*** Opening RECORD EXCERPTS ***

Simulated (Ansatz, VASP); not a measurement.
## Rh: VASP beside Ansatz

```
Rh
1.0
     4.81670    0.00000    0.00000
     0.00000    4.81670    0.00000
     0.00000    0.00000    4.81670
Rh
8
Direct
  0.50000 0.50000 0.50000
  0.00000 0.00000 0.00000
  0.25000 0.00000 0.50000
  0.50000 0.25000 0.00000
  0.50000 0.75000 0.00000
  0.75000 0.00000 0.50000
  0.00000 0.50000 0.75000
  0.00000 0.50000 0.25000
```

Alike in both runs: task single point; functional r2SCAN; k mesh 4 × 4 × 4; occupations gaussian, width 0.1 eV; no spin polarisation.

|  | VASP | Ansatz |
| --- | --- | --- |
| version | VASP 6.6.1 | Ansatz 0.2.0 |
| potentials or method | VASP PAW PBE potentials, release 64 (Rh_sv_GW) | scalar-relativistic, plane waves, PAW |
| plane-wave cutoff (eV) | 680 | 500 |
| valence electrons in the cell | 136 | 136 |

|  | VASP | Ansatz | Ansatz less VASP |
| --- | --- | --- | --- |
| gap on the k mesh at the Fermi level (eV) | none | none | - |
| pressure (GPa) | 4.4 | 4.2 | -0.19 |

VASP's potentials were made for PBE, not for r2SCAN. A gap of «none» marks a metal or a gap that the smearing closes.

*** Closing RECORD EXCERPTS ***

WORK ORDER:
When you reach the line containing "680 | 500 |" in the data above, start copying exactly, and stop after the line containing "4.2 | -0.19 |".

WRITTEN SOLUTION:
| plane-wave cutoff (eV) | 680 | 500 |
| valence electrons in the cell | 136 | 136 |

|  | VASP | Ansatz | Ansatz less VASP |
| --- | --- | --- | --- |
| gap on the k mesh at the Fermi level (eV) | none | none | - |
| pressure (GPa) | 4.4 | 4.2 | -0.19 |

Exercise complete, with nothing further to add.